* **Extracted information**
>>>
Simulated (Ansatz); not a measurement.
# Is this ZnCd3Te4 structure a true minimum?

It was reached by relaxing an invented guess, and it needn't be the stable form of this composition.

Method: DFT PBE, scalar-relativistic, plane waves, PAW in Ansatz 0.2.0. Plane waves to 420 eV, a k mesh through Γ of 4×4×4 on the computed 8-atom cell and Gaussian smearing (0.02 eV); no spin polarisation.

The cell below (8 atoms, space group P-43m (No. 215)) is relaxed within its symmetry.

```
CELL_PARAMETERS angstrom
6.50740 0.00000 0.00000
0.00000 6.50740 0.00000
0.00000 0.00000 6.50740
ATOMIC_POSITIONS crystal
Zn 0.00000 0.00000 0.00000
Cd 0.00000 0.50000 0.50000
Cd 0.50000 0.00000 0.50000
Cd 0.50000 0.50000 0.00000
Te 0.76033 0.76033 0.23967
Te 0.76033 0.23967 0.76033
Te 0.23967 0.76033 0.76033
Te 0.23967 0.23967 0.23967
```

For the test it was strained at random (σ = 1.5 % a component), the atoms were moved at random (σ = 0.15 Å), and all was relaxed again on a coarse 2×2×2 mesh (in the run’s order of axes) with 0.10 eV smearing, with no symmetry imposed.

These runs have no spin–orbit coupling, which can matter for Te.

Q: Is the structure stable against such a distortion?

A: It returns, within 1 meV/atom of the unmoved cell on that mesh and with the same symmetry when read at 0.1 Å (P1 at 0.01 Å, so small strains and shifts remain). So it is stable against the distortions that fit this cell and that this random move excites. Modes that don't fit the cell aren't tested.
<<<

* **Requirement**
Reproduce verbatim the lines above, from the line with "# Is this ZnCd3Te4 structure a true minimum?" through the line with "It was reached".

* **Answer space**
# Is this ZnCd3Te4 structure a true minimum?

It was reached by relaxing an invented guess, and it needn't be the stable form of this composition.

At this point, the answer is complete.